■ **Action item**: Print the following entries without any change.

■ **Extracted material**:
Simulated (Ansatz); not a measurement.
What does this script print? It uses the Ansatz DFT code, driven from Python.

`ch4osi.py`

■ **Response area**:
Simulated (Ansatz); not a measurement.
What does this script print? It uses the Ansatz DFT code, driven from Python.

`ch4osi.py`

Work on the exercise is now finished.